§ **Assignment**: Restate word for word the lines in the listing below, starting at the line containing "mostly C p (84 %)." and ending at the line containing "away from it.", both included; leave out the rest.

§ **Listed records**:
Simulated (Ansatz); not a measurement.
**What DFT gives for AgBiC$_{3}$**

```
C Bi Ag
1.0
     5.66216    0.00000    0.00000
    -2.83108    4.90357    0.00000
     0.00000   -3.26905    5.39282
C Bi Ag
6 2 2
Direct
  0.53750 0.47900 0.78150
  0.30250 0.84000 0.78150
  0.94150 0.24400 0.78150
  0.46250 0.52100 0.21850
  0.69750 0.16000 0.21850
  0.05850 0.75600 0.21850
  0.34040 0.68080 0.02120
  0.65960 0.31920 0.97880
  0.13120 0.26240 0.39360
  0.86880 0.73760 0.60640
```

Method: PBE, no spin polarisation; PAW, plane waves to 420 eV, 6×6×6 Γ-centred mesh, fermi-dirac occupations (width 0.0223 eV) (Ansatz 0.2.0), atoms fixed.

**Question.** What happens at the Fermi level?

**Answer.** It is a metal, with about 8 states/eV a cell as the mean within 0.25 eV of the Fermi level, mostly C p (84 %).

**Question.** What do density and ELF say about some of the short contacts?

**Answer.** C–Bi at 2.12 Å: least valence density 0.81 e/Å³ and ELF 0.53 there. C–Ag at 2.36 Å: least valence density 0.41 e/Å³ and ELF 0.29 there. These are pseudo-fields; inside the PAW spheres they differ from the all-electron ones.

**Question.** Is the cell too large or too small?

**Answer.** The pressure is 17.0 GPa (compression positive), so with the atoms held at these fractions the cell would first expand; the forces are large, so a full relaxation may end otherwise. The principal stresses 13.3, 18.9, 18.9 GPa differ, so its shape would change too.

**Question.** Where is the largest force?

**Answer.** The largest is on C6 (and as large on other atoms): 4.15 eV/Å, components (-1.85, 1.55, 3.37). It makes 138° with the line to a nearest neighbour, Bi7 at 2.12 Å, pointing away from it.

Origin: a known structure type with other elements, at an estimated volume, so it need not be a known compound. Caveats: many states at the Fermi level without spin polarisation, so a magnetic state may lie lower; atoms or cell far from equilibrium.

§ **Written answer**:
**Answer.** It is a metal, with about 8 states/eV a cell as the mean within 0.25 eV of the Fermi level, mostly C p (84 %).

**Question.** What do density and ELF say about some of the short contacts?

**Answer.** C–Bi at 2.12 Å: least valence density 0.81 e/Å³ and ELF 0.53 there. C–Ag at 2.36 Å: least valence density 0.41 e/Å³ and ELF 0.29 there. These are pseudo-fields; inside the PAW spheres they differ from the all-electron ones.

**Question.** Is the cell too large or too small?

**Answer.** The pressure is 17.0 GPa (compression positive), so with the atoms held at these fractions the cell would first expand; the forces are large, so a full relaxation may end otherwise. The principal stresses 13.3, 18.9, 18.9 GPa differ, so its shape would change too.

**Question.** Where is the largest force?

**Answer.** The largest is on C6 (and as large on other atoms): 4.15 eV/Å, components (-1.85, 1.55, 3.37). It makes 138° with the line to a nearest neighbour, Bi7 at 2.12 Å, pointing away from it.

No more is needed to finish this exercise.